BRIEF
Output range, inclusive: from the line containing "# Ca2Ti2Si2O10, r2SCAN: a" to the line containing "Lengths are in". Restate those lines from the data below word for word and only those.

☆ ☆ ☆ ☆ ☆
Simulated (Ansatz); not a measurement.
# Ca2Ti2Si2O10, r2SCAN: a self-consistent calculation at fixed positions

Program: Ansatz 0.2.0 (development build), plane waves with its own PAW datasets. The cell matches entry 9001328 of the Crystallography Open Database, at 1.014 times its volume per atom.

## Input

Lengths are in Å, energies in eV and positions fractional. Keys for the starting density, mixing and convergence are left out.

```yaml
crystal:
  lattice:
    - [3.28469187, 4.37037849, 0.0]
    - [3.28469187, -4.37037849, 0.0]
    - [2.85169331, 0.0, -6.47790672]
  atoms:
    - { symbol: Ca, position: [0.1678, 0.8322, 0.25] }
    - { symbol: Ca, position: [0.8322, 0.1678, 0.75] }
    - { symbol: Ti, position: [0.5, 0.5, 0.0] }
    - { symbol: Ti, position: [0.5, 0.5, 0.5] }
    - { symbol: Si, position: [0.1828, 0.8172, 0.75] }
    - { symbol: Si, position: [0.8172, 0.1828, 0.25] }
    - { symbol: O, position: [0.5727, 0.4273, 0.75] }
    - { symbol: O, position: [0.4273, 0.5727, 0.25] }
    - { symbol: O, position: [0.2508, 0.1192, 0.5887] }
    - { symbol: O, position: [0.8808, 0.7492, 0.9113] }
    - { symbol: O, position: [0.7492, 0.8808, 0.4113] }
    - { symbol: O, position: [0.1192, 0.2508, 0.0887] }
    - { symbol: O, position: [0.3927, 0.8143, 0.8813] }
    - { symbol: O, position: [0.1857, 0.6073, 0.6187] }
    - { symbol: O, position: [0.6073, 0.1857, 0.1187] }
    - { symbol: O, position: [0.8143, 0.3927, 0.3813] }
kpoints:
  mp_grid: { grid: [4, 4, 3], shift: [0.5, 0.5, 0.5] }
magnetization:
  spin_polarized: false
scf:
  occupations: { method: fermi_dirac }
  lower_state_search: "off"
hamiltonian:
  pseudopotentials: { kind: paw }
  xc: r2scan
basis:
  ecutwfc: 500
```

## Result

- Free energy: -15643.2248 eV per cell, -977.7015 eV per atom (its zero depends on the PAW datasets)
☆ ☆ ☆ ☆ ☆

PROBLEM SOLUTION
# Ca2Ti2Si2O10, r2SCAN: a self-consistent calculation at fixed positions

Program: Ansatz 0.2.0 (development build), plane waves with its own PAW datasets. The cell matches entry 9001328 of the Crystallography Open Database, at 1.014 times its volume per atom.

## Input

Lengths are in Å, energies in eV and positions fractional. Keys for the starting density, mixing and convergence are left out.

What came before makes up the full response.